→ BRIEF
Would you reproduce, without any alteration, the lines from the opening line of the entries through the line that has "Quantum ESPRESSO 7.5;" in it?

INFORMATION GIVEN Block Start
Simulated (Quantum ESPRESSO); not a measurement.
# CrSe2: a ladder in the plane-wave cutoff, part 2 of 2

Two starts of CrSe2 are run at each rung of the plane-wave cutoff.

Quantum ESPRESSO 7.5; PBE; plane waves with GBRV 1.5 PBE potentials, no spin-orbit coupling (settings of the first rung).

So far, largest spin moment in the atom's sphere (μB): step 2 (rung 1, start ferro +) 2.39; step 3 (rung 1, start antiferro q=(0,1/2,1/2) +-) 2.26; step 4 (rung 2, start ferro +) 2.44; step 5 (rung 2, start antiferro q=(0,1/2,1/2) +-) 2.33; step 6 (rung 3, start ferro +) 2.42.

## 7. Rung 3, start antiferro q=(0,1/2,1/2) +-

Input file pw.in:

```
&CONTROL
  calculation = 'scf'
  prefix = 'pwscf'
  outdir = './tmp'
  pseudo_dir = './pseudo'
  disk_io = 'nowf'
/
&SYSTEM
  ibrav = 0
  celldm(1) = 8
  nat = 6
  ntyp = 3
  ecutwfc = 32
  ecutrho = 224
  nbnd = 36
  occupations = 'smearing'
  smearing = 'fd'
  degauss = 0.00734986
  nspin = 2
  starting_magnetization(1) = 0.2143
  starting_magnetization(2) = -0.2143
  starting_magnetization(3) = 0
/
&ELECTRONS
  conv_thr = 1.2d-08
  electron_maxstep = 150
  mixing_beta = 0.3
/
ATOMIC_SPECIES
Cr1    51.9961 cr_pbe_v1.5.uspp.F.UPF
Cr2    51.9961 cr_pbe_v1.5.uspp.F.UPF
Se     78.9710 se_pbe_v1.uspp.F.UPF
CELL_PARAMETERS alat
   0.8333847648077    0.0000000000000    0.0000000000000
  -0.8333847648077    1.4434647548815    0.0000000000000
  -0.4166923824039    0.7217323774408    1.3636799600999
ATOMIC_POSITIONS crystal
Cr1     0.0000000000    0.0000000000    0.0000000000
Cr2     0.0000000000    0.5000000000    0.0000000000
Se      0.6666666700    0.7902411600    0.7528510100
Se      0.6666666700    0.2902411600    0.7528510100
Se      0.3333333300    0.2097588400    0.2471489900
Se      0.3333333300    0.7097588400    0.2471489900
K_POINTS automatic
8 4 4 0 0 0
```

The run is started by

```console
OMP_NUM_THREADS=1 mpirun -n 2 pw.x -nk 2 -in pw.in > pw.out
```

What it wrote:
INFORMATION GIVEN Block End

→ TASK RESULT
Simulated (Quantum ESPRESSO); not a measurement.
# CrSe2: a ladder in the plane-wave cutoff, part 2 of 2

Two starts of CrSe2 are run at each rung of the plane-wave cutoff.

Quantum ESPRESSO 7.5; PBE; plane waves with GBRV 1.5 PBE potentials, no spin-orbit coupling (settings of the first rung).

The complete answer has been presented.